Data provided
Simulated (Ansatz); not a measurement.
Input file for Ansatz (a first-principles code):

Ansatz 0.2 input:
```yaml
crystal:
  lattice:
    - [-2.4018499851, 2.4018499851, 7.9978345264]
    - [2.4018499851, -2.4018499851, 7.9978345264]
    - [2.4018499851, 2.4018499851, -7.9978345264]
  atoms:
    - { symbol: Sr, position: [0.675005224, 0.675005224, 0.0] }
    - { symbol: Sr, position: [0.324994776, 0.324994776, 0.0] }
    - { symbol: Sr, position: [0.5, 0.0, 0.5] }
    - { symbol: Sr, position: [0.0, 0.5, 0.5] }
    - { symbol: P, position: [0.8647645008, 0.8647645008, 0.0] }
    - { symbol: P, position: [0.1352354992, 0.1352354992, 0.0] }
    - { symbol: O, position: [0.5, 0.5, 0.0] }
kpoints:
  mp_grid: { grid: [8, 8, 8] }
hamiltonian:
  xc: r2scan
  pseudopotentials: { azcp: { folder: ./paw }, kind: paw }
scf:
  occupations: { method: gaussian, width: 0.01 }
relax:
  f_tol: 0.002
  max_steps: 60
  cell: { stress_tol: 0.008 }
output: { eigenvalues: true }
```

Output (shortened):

Work order
Restate the data above in full, keeping every word as it is.

Response area
Simulated (Ansatz); not a measurement.
Input file for Ansatz (a first-principles code):

Ansatz 0.2 input:
```yaml
crystal:
  lattice:
    - [-2.4018499851, 2.4018499851, 7.9978345264]
    - [2.4018499851, -2.4018499851, 7.9978345264]
    - [2.4018499851, 2.4018499851, -7.9978345264]
  atoms:
    - { symbol: Sr, position: [0.675005224, 0.675005224, 0.0] }
    - { symbol: Sr, position: [0.324994776, 0.324994776, 0.0] }
    - { symbol: Sr, position: [0.5, 0.0, 0.5] }
    - { symbol: Sr, position: [0.0, 0.5, 0.5] }
    - { symbol: P, position: [0.8647645008, 0.8647645008, 0.0] }
    - { symbol: P, position: [0.1352354992, 0.1352354992, 0.0] }
    - { symbol: O, position: [0.5, 0.5, 0.0] }
kpoints:
  mp_grid: { grid: [8, 8, 8] }
hamiltonian:
  xc: r2scan
  pseudopotentials: { azcp: { folder: ./paw }, kind: paw }
scf:
  occupations: { method: gaussian, width: 0.01 }
relax:
  f_tol: 0.002
  max_steps: 60
  cell: { stress_tol: 0.008 }
output: { eigenvalues: true }
```

Output (shortened):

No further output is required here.